Information provided:
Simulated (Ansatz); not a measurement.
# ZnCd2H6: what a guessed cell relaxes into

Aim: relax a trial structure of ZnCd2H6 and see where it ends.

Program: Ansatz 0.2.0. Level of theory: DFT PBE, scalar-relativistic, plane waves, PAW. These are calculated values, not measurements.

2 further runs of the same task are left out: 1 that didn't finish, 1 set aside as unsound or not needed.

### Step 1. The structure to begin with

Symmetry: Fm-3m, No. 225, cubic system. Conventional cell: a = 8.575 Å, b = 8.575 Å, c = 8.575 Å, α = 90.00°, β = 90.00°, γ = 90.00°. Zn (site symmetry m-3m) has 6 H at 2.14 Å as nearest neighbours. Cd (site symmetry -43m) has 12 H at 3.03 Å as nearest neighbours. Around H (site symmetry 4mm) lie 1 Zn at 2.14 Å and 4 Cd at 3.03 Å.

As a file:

Work instruction: Return the data in its entirety, exactly as given.

Response area:
Simulated (Ansatz); not a measurement.
# ZnCd2H6: what a guessed cell relaxes into

Aim: relax a trial structure of ZnCd2H6 and see where it ends.

Program: Ansatz 0.2.0. Level of theory: DFT PBE, scalar-relativistic, plane waves, PAW. These are calculated values, not measurements.

2 further runs of the same task are left out: 1 that didn't finish, 1 set aside as unsound or not needed.

### Step 1. The structure to begin with

Symmetry: Fm-3m, No. 225, cubic system. Conventional cell: a = 8.575 Å, b = 8.575 Å, c = 8.575 Å, α = 90.00°, β = 90.00°, γ = 90.00°. Zn (site symmetry m-3m) has 6 H at 2.14 Å as nearest neighbours. Cd (site symmetry -43m) has 12 H at 3.03 Å as nearest neighbours. Around H (site symmetry 4mm) lie 1 Zn at 2.14 Å and 4 Cd at 3.03 Å.

As a file:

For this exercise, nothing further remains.